§ **PROVIDED INFORMATION**
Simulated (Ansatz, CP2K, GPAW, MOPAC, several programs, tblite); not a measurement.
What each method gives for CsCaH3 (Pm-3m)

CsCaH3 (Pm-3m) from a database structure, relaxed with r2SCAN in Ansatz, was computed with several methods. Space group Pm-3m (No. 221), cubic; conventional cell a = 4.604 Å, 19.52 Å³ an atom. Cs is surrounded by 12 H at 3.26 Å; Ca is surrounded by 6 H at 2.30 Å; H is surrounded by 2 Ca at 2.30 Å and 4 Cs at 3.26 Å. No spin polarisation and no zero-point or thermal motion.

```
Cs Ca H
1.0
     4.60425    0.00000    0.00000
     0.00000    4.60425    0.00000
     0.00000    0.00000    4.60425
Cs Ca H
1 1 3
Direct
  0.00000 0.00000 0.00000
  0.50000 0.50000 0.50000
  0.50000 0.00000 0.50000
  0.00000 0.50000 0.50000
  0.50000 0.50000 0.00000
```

§ **ACTION ITEM**
Return the entries above word for word.

§ **WORKED SOLUTION**
Simulated (Ansatz, CP2K, GPAW, MOPAC, several programs, tblite); not a measurement.
What each method gives for CsCaH3 (Pm-3m)

CsCaH3 (Pm-3m) from a database structure, relaxed with r2SCAN in Ansatz, was computed with several methods. Space group Pm-3m (No. 221), cubic; conventional cell a = 4.604 Å, 19.52 Å³ an atom. Cs is surrounded by 12 H at 3.26 Å; Ca is surrounded by 6 H at 2.30 Å; H is surrounded by 2 Ca at 2.30 Å and 4 Cs at 3.26 Å. No spin polarisation and no zero-point or thermal motion.

```
Cs Ca H
1.0
     4.60425    0.00000    0.00000
     0.00000    4.60425    0.00000
     0.00000    0.00000    4.60425
Cs Ca H
1 1 3
Direct
  0.00000 0.00000 0.00000
  0.50000 0.50000 0.50000
  0.50000 0.00000 0.50000
  0.00000 0.50000 0.50000
  0.50000 0.50000 0.00000
```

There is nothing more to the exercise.